Required action: Write out, word for word, the first line of the data below and every line after it through the one containing "# Ag3BH3, a".

Input data:
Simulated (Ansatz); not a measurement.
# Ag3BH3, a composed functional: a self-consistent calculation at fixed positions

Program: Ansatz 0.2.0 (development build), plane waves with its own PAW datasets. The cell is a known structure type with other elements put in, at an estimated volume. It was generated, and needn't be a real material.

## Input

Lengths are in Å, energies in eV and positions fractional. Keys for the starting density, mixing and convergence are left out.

Written solution:
Simulated (Ansatz); not a measurement.
# Ag3BH3, a composed functional: a self-consistent calculation at fixed positions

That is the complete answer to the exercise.